**Work order:** Reproduce each entry below exactly as it appears.

**Exercise data:**
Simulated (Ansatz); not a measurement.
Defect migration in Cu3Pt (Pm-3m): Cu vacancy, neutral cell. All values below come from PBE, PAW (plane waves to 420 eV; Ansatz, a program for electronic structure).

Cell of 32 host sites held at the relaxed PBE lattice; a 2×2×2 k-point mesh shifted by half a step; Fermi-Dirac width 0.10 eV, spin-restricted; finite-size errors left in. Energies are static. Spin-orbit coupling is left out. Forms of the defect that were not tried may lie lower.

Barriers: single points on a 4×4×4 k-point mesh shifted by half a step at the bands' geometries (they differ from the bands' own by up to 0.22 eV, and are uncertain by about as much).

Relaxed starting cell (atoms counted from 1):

**Response:**
Simulated (Ansatz); not a measurement.
Defect migration in Cu3Pt (Pm-3m): Cu vacancy, neutral cell. All values below come from PBE, PAW (plane waves to 420 eV; Ansatz, a program for electronic structure).

Cell of 32 host sites held at the relaxed PBE lattice; a 2×2×2 k-point mesh shifted by half a step; Fermi-Dirac width 0.10 eV, spin-restricted; finite-size errors left in. Energies are static. Spin-orbit coupling is left out. Forms of the defect that were not tried may lie lower.

Barriers: single points on a 4×4×4 k-point mesh shifted by half a step at the bands' geometries (they differ from the bands' own by up to 0.22 eV, and are uncertain by about as much).

Relaxed starting cell (atoms counted from 1):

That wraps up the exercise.